◇ ◇ ◇ ◇ ◇

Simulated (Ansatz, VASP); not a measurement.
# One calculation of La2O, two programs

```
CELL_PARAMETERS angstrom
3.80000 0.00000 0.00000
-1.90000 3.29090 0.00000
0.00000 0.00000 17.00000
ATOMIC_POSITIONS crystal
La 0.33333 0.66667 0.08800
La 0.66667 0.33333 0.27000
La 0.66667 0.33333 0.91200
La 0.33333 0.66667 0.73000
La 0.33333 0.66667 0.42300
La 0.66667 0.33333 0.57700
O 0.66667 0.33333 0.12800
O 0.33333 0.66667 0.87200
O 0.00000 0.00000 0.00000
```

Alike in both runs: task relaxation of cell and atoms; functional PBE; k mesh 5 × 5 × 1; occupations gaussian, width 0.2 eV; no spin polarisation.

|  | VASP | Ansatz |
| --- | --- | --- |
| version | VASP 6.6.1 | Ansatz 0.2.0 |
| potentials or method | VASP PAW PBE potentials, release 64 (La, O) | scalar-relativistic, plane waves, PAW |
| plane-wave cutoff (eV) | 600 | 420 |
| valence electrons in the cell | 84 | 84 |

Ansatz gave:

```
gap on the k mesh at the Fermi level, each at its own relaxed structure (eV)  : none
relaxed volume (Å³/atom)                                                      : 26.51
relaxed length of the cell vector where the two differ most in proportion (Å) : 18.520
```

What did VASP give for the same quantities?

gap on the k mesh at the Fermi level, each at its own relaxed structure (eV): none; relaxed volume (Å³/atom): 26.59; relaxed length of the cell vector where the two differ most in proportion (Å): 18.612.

◇ ◇ ◇ ◇ ◇

Work item: Your job is to retype all of the material exactly.

Exercise response:
Simulated (Ansatz, VASP); not a measurement.
# One calculation of La2O, two programs

```
CELL_PARAMETERS angstrom
3.80000 0.00000 0.00000
-1.90000 3.29090 0.00000
0.00000 0.00000 17.00000
ATOMIC_POSITIONS crystal
La 0.33333 0.66667 0.08800
La 0.66667 0.33333 0.27000
La 0.66667 0.33333 0.91200
La 0.33333 0.66667 0.73000
La 0.33333 0.66667 0.42300
La 0.66667 0.33333 0.57700
O 0.66667 0.33333 0.12800
O 0.33333 0.66667 0.87200
O 0.00000 0.00000 0.00000
```

Alike in both runs: task relaxation of cell and atoms; functional PBE; k mesh 5 × 5 × 1; occupations gaussian, width 0.2 eV; no spin polarisation.

|  | VASP | Ansatz |
| --- | --- | --- |
| version | VASP 6.6.1 | Ansatz 0.2.0 |
| potentials or method | VASP PAW PBE potentials, release 64 (La, O) | scalar-relativistic, plane waves, PAW |
| plane-wave cutoff (eV) | 600 | 420 |
| valence electrons in the cell | 84 | 84 |

Ansatz gave:

```
gap on the k mesh at the Fermi level, each at its own relaxed structure (eV)  : none
relaxed volume (Å³/atom)                                                      : 26.51
relaxed length of the cell vector where the two differ most in proportion (Å) : 18.520
```

What did VASP give for the same quantities?

gap on the k mesh at the Fermi level, each at its own relaxed structure (eV): none; relaxed volume (Å³/atom): 26.59; relaxed length of the cell vector where the two differ most in proportion (Å): 18.612.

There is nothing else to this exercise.